#### [Data provided]
━━━━━━━━━━

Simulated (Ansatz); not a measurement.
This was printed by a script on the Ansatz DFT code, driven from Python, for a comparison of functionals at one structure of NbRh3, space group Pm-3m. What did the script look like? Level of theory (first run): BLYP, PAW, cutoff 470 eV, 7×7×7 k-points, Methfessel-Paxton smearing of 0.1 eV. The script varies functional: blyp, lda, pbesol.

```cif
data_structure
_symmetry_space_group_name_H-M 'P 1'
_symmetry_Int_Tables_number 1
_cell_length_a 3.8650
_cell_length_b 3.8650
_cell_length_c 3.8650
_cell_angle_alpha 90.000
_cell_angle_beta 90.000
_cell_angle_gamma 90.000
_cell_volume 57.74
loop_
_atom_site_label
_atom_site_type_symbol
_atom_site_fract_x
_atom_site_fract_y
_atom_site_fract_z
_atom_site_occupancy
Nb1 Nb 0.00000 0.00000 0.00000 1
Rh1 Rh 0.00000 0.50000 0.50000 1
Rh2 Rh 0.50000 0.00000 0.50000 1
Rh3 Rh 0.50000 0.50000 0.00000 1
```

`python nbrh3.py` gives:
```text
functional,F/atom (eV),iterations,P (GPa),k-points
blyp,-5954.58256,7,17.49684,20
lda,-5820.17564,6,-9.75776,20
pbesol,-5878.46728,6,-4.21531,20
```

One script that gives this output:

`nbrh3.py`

━━━━━━━━━━

Write out exactly the lines between the start of the entries and the line containing "One script that", including that line and the first one.

#### [Task solution]
Simulated (Ansatz); not a measurement.
This was printed by a script on the Ansatz DFT code, driven from Python, for a comparison of functionals at one structure of NbRh3, space group Pm-3m. What did the script look like? Level of theory (first run): BLYP, PAW, cutoff 470 eV, 7×7×7 k-points, Methfessel-Paxton smearing of 0.1 eV. The script varies functional: blyp, lda, pbesol.

```cif
data_structure
_symmetry_space_group_name_H-M 'P 1'
_symmetry_Int_Tables_number 1
_cell_length_a 3.8650
_cell_length_b 3.8650
_cell_length_c 3.8650
_cell_angle_alpha 90.000
_cell_angle_beta 90.000
_cell_angle_gamma 90.000
_cell_volume 57.74
loop_
_atom_site_label
_atom_site_type_symbol
_atom_site_fract_x
_atom_site_fract_y
_atom_site_fract_z
_atom_site_occupancy
Nb1 Nb 0.00000 0.00000 0.00000 1
Rh1 Rh 0.00000 0.50000 0.50000 1
Rh2 Rh 0.50000 0.00000 0.50000 1
Rh3 Rh 0.50000 0.50000 0.00000 1
```

`python nbrh3.py` gives:
```text
functional,F/atom (eV),iterations,P (GPa),k-points
blyp,-5954.58256,7,17.49684,20
lda,-5820.17564,6,-9.75776,20
pbesol,-5878.46728,6,-4.21531,20
```

One script that gives this output:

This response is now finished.